**ASSIGNMENT**
Beginning with the first line, copy out each line of the material until the line containing "2.95 | -5.46 |" has been copied as well.

INFORMATION PROVIDED Start Marker

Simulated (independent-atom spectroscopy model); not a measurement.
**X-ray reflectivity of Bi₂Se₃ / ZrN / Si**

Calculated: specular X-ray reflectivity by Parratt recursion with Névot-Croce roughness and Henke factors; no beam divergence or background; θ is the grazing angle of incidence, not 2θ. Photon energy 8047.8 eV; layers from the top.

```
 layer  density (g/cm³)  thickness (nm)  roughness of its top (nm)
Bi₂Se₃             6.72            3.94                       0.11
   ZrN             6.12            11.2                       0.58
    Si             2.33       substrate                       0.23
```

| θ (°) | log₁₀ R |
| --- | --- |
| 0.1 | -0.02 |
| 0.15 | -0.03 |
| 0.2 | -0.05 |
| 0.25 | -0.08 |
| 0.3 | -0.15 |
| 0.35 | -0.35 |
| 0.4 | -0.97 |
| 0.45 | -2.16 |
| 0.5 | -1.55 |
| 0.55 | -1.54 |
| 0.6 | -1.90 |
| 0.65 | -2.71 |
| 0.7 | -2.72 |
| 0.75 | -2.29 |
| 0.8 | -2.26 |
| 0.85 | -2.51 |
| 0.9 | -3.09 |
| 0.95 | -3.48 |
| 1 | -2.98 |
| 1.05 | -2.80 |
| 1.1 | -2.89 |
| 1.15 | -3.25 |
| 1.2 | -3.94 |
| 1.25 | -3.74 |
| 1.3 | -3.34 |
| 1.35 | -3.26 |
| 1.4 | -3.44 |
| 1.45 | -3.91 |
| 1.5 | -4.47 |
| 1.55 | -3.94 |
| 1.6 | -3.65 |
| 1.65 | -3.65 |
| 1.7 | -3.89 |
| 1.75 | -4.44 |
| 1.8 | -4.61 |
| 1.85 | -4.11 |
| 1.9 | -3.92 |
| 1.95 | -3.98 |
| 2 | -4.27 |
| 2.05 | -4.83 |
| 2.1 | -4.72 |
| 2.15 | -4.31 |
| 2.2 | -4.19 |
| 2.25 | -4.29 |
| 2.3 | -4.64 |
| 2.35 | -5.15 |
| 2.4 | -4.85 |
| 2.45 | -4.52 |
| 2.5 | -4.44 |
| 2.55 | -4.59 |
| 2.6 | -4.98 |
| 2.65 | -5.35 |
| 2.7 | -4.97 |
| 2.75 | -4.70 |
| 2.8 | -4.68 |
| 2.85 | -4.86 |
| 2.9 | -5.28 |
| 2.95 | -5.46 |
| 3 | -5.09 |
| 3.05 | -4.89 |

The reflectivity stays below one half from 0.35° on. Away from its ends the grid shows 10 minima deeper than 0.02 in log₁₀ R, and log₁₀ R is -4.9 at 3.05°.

INFORMATION PROVIDED End Marker

**EXPECTED ANSWER**
Simulated (independent-atom spectroscopy model); not a measurement.
**X-ray reflectivity of Bi₂Se₃ / ZrN / Si**

Calculated: specular X-ray reflectivity by Parratt recursion with Névot-Croce roughness and Henke factors; no beam divergence or background; θ is the grazing angle of incidence, not 2θ. Photon energy 8047.8 eV; layers from the top.

```
 layer  density (g/cm³)  thickness (nm)  roughness of its top (nm)
Bi₂Se₃             6.72            3.94                       0.11
   ZrN             6.12            11.2                       0.58
    Si             2.33       substrate                       0.23
```

| θ (°) | log₁₀ R |
| --- | --- |
| 0.1 | -0.02 |
| 0.15 | -0.03 |
| 0.2 | -0.05 |
| 0.25 | -0.08 |
| 0.3 | -0.15 |
| 0.35 | -0.35 |
| 0.4 | -0.97 |
| 0.45 | -2.16 |
| 0.5 | -1.55 |
| 0.55 | -1.54 |
| 0.6 | -1.90 |
| 0.65 | -2.71 |
| 0.7 | -2.72 |
| 0.75 | -2.29 |
| 0.8 | -2.26 |
| 0.85 | -2.51 |
| 0.9 | -3.09 |
| 0.95 | -3.48 |
| 1 | -2.98 |
| 1.05 | -2.80 |
| 1.1 | -2.89 |
| 1.15 | -3.25 |
| 1.2 | -3.94 |
| 1.25 | -3.74 |
| 1.3 | -3.34 |
| 1.35 | -3.26 |
| 1.4 | -3.44 |
| 1.45 | -3.91 |
| 1.5 | -4.47 |
| 1.55 | -3.94 |
| 1.6 | -3.65 |
| 1.65 | -3.65 |
| 1.7 | -3.89 |
| 1.75 | -4.44 |
| 1.8 | -4.61 |
| 1.85 | -4.11 |
| 1.9 | -3.92 |
| 1.95 | -3.98 |
| 2 | -4.27 |
| 2.05 | -4.83 |
| 2.1 | -4.72 |
| 2.15 | -4.31 |
| 2.2 | -4.19 |
| 2.25 | -4.29 |
| 2.3 | -4.64 |
| 2.35 | -5.15 |
| 2.4 | -4.85 |
| 2.45 | -4.52 |
| 2.5 | -4.44 |
| 2.55 | -4.59 |
| 2.6 | -4.98 |
| 2.65 | -5.35 |
| 2.7 | -4.97 |
| 2.75 | -4.70 |
| 2.8 | -4.68 |
| 2.85 | -4.86 |
| 2.9 | -5.28 |
| 2.95 | -5.46 |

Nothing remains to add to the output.